--- Exercise ---
Reproduce every record exactly as written.

######

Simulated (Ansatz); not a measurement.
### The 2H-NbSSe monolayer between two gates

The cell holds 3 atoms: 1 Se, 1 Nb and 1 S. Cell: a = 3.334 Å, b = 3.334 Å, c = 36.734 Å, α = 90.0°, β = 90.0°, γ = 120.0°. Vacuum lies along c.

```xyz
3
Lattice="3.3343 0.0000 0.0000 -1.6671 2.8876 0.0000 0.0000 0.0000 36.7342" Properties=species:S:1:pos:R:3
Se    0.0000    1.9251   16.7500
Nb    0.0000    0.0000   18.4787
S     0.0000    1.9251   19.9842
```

######

--- Answer space ---
Simulated (Ansatz); not a measurement.
### The 2H-NbSSe monolayer between two gates

The cell holds 3 atoms: 1 Se, 1 Nb and 1 S. Cell: a = 3.334 Å, b = 3.334 Å, c = 36.734 Å, α = 90.0°, β = 90.0°, γ = 120.0°. Vacuum lies along c.

```xyz
3
Lattice="3.3343 0.0000 0.0000 -1.6671 2.8876 0.0000 0.0000 0.0000 36.7342" Properties=species:S:1:pos:R:3
Se    0.0000    1.9251   16.7500
Nb    0.0000    0.0000   18.4787
S     0.0000    1.9251   19.9842
```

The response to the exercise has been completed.